* * * * *
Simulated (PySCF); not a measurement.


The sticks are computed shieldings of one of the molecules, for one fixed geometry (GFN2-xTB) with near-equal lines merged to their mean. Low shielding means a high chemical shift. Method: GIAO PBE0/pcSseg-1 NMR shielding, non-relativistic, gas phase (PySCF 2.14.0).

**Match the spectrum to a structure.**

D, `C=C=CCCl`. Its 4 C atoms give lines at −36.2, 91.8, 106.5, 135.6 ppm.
* * * * *

* [ASSIGNED TASK] The records above should be returned exactly.

* [ANSWER SECTION]
Simulated (PySCF); not a measurement.


The sticks are computed shieldings of one of the molecules, for one fixed geometry (GFN2-xTB) with near-equal lines merged to their mean. Low shielding means a high chemical shift. Method: GIAO PBE0/pcSseg-1 NMR shielding, non-relativistic, gas phase (PySCF 2.14.0).

**Match the spectrum to a structure.**

D, `C=C=CCCl`. Its 4 C atoms give lines at −36.2, 91.8, 106.5, 135.6 ppm.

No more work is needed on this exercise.